▶ [Data for analysis]:
# # #

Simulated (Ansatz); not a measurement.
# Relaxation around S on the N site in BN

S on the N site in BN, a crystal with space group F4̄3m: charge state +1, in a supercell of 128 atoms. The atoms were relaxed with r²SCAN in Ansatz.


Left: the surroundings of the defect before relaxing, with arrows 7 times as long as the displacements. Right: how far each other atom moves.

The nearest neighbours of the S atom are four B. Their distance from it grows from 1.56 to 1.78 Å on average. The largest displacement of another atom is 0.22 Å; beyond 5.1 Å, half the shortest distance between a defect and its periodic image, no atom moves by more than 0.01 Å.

# # #

Your response should hold the lines from the first line of the entries above through the line with "Left: the surroundings", each retyped exactly, and nothing else.

Simulated (Ansatz); not a measurement.
# Relaxation around S on the N site in BN

S on the N site in BN, a crystal with space group F4̄3m: charge state +1, in a supercell of 128 atoms. The atoms were relaxed with r²SCAN in Ansatz.


Left: the surroundings of the defect before relaxing, with arrows 7 times as long as the displacements. Right: how far each other atom moves.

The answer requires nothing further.